» RECORD EXTRACTS:
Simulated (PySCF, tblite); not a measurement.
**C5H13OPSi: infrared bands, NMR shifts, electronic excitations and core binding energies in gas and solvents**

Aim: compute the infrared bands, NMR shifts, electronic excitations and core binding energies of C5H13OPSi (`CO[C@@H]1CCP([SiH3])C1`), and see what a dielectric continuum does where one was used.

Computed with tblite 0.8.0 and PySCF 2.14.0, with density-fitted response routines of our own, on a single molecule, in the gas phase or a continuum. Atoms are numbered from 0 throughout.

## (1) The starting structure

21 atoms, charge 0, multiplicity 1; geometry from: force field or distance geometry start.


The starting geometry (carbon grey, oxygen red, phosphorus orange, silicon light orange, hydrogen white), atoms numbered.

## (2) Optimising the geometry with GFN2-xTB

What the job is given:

» ACTION ITEM:
Reprint every entry exactly.

» EXERCISE ANSWER:
Simulated (PySCF, tblite); not a measurement.
**C5H13OPSi: infrared bands, NMR shifts, electronic excitations and core binding energies in gas and solvents**

Aim: compute the infrared bands, NMR shifts, electronic excitations and core binding energies of C5H13OPSi (`CO[C@@H]1CCP([SiH3])C1`), and see what a dielectric continuum does where one was used.

Computed with tblite 0.8.0 and PySCF 2.14.0, with density-fitted response routines of our own, on a single molecule, in the gas phase or a continuum. Atoms are numbered from 0 throughout.

## (1) The starting structure

21 atoms, charge 0, multiplicity 1; geometry from: force field or distance geometry start.


The starting geometry (carbon grey, oxygen red, phosphorus orange, silicon light orange, hydrogen white), atoms numbered.

## (2) Optimising the geometry with GFN2-xTB

What the job is given:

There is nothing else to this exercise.